Work request:
When you reach the entries below, transcribe each one exactly as it stands.

Record extracts:
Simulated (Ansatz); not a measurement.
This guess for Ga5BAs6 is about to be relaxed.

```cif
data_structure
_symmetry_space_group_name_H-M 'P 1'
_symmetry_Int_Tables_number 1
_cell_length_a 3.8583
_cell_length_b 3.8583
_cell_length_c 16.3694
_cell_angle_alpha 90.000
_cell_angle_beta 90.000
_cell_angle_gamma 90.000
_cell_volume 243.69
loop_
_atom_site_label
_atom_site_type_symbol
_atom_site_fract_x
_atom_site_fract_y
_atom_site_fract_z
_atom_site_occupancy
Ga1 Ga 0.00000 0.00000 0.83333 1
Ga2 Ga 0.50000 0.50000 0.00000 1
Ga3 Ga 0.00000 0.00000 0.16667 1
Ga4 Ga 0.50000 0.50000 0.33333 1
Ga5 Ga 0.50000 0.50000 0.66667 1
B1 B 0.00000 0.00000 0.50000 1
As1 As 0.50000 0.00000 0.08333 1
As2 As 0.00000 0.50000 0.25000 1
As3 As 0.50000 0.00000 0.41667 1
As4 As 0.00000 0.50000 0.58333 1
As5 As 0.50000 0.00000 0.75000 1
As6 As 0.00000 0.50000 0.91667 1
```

Written answer:
Simulated (Ansatz); not a measurement.
This guess for Ga5BAs6 is about to be relaxed.

```cif
data_structure
_symmetry_space_group_name_H-M 'P 1'
_symmetry_Int_Tables_number 1
_cell_length_a 3.8583
_cell_length_b 3.8583
_cell_length_c 16.3694
_cell_angle_alpha 90.000
_cell_angle_beta 90.000
_cell_angle_gamma 90.000
_cell_volume 243.69
loop_
_atom_site_label
_atom_site_type_symbol
_atom_site_fract_x
_atom_site_fract_y
_atom_site_fract_z
_atom_site_occupancy
Ga1 Ga 0.00000 0.00000 0.83333 1
Ga2 Ga 0.50000 0.50000 0.00000 1
Ga3 Ga 0.00000 0.00000 0.16667 1
Ga4 Ga 0.50000 0.50000 0.33333 1
Ga5 Ga 0.50000 0.50000 0.66667 1
B1 B 0.00000 0.00000 0.50000 1
As1 As 0.50000 0.00000 0.08333 1
As2 As 0.00000 0.50000 0.25000 1
As3 As 0.50000 0.00000 0.41667 1
As4 As 0.00000 0.50000 0.58333 1
As5 As 0.50000 0.00000 0.75000 1
As6 As 0.00000 0.50000 0.91667 1
```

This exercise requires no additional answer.